> **Task item**
Restating the records exactly is the whole task.

── Given entries ──

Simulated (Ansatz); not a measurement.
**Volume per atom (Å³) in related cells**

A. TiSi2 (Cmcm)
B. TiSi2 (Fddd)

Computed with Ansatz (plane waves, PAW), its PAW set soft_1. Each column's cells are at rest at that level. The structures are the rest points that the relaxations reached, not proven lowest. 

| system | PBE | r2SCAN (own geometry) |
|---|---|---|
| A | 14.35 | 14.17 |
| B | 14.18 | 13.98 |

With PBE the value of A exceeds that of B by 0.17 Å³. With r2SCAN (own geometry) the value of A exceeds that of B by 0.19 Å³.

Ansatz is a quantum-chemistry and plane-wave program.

───

> **Response**
Simulated (Ansatz); not a measurement.
**Volume per atom (Å³) in related cells**

A. TiSi2 (Cmcm)
B. TiSi2 (Fddd)

Computed with Ansatz (plane waves, PAW), its PAW set soft_1. Each column's cells are at rest at that level. The structures are the rest points that the relaxations reached, not proven lowest. 

| system | PBE | r2SCAN (own geometry) |
|---|---|---|
| A | 14.35 | 14.17 |
| B | 14.18 | 13.98 |

With PBE the value of A exceeds that of B by 0.17 Å³. With r2SCAN (own geometry) the value of A exceeds that of B by 0.19 Å³.

Ansatz is a quantum-chemistry and plane-wave program.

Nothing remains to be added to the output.